SUPPLIED RECORDS START

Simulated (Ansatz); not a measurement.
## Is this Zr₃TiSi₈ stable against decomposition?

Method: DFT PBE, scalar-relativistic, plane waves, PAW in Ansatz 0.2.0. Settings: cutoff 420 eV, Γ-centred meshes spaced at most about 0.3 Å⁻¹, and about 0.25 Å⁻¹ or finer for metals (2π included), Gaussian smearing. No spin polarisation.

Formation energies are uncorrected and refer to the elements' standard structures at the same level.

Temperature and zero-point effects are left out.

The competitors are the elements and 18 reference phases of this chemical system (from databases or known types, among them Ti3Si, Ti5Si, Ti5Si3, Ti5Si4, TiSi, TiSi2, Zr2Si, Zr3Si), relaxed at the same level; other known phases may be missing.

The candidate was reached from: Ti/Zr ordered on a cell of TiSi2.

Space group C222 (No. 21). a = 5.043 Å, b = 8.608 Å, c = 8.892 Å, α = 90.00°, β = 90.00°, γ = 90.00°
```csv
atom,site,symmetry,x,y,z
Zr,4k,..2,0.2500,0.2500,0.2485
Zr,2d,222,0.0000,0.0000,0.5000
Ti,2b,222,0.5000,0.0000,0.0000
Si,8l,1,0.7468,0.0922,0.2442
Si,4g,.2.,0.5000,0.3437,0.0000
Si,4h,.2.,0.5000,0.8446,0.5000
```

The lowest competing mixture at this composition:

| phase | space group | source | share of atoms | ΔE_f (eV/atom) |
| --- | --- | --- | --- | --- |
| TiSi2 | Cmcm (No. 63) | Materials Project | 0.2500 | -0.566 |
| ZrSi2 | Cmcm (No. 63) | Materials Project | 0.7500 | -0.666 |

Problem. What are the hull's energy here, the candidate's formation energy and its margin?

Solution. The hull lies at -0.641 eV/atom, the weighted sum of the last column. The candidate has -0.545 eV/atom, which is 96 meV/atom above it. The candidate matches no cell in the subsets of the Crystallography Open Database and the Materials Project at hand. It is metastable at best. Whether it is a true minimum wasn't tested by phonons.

SUPPLIED RECORDS END

_WORK ITEM_: Since only part of the listing is wanted, copy exactly the lines from the one holding "The candidate was" to the one holding "Problem. What are", both included.

_EXERCISE RESULT_:
The candidate was reached from: Ti/Zr ordered on a cell of TiSi2.

Space group C222 (No. 21). a = 5.043 Å, b = 8.608 Å, c = 8.892 Å, α = 90.00°, β = 90.00°, γ = 90.00°
```csv
atom,site,symmetry,x,y,z
Zr,4k,..2,0.2500,0.2500,0.2485
Zr,2d,222,0.0000,0.0000,0.5000
Ti,2b,222,0.5000,0.0000,0.0000
Si,8l,1,0.7468,0.0922,0.2442
Si,4g,.2.,0.5000,0.3437,0.0000
Si,4h,.2.,0.5000,0.8446,0.5000
```

The lowest competing mixture at this composition:

| phase | space group | source | share of atoms | ΔE_f (eV/atom) |
| --- | --- | --- | --- | --- |
| TiSi2 | Cmcm (No. 63) | Materials Project | 0.2500 | -0.566 |
| ZrSi2 | Cmcm (No. 63) | Materials Project | 0.7500 | -0.666 |

Problem. What are the hull's energy here, the candidate's formation energy and its margin?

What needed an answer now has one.